## RECORDED INFORMATION
★ ★ ★ ★ ★ ★ ★

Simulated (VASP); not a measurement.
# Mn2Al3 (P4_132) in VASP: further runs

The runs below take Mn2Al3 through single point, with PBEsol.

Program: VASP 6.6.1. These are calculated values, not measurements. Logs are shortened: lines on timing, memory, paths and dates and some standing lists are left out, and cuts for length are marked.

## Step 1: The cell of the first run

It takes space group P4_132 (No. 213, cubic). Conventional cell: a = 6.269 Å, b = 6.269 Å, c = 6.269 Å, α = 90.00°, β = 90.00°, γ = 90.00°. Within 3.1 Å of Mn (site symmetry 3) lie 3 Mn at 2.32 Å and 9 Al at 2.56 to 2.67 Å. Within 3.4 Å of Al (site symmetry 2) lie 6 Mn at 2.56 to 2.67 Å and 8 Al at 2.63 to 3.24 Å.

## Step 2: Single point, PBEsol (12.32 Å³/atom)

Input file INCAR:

★ ★ ★ ★ ★ ★ ★

From the first line of the data through the line with "The runs below", quote each line exactly and add nothing else.

Simulated (VASP); not a measurement.
# Mn2Al3 (P4_132) in VASP: further runs

The runs below take Mn2Al3 through single point, with PBEsol.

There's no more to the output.